▶ **Action item**: Instruction for the data below: set down exactly the lines from the line with "## Telling polymorphs of Y2MgS4 apart by ²⁵Mg" to the line with "Computed with Ansatz: DFT, r2SCAN, plane", inclusive, and no others.

▶ **Data provided**:
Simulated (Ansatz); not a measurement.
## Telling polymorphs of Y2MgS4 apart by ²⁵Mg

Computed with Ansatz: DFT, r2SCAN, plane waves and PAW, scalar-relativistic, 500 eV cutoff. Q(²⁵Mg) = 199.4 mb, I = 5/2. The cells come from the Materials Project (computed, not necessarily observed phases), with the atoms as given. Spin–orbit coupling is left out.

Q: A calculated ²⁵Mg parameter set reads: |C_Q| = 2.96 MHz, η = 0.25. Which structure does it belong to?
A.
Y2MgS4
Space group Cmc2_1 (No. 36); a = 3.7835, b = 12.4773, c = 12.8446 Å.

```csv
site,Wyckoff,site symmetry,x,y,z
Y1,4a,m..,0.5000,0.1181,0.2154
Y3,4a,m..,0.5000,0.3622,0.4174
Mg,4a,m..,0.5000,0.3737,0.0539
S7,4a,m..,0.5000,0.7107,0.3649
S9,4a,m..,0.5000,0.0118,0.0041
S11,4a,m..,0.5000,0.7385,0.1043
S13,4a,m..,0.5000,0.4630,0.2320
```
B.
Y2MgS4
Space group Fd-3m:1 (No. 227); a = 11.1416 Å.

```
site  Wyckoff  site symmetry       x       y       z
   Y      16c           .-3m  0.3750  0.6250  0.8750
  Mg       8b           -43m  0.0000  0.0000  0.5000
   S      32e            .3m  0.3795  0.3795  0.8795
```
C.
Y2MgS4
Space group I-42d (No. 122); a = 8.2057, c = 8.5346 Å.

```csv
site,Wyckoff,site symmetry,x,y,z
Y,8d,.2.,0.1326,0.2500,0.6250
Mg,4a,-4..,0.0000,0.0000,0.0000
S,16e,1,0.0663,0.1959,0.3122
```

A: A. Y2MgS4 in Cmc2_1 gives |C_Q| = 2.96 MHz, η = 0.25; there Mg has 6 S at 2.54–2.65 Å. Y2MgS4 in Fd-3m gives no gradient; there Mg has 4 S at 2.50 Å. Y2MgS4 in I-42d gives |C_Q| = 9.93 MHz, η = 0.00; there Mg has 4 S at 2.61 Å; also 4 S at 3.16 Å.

▶ **Exercise answer**:
## Telling polymorphs of Y2MgS4 apart by ²⁵Mg

Computed with Ansatz: DFT, r2SCAN, plane waves and PAW, scalar-relativistic, 500 eV cutoff. Q(²⁵Mg) = 199.4 mb, I = 5/2. The cells come from the Materials Project (computed, not necessarily observed phases), with the atoms as given. Spin–orbit coupling is left out.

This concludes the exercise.